**Work request:** Under this line are the records; write out word for word the part that begins at the line containing "Third-order Birch–Murnaghan: P" and ends at the line containing "The start of the workflow", and no more.

[Start of Attachment]

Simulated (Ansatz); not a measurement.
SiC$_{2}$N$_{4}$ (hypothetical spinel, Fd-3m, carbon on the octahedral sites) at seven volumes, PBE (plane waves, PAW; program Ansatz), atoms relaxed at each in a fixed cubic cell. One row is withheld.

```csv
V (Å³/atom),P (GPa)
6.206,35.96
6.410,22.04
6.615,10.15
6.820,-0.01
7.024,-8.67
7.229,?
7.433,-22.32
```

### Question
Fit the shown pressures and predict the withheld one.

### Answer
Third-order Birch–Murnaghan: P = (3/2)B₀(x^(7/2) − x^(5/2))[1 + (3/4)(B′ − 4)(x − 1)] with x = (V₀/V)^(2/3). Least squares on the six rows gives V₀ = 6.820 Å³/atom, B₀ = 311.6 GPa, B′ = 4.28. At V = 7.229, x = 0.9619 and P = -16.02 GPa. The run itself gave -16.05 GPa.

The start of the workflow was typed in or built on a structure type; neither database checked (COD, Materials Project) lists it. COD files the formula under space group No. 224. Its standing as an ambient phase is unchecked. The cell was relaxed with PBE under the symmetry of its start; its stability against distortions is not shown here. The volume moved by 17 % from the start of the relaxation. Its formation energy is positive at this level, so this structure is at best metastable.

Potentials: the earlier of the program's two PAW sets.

[End of Attachment]

**Your response:**
Third-order Birch–Murnaghan: P = (3/2)B₀(x^(7/2) − x^(5/2))[1 + (3/4)(B′ − 4)(x − 1)] with x = (V₀/V)^(2/3). Least squares on the six rows gives V₀ = 6.820 Å³/atom, B₀ = 311.6 GPa, B′ = 4.28. At V = 7.229, x = 0.9619 and P = -16.02 GPa. The run itself gave -16.05 GPa.

The start of the workflow was typed in or built on a structure type; neither database checked (COD, Materials Project) lists it. COD files the formula under space group No. 224. Its standing as an ambient phase is unchecked. The cell was relaxed with PBE under the symmetry of its start; its stability against distortions is not shown here. The volume moved by 17 % from the start of the relaxation. Its formation energy is positive at this level, so this structure is at best metastable.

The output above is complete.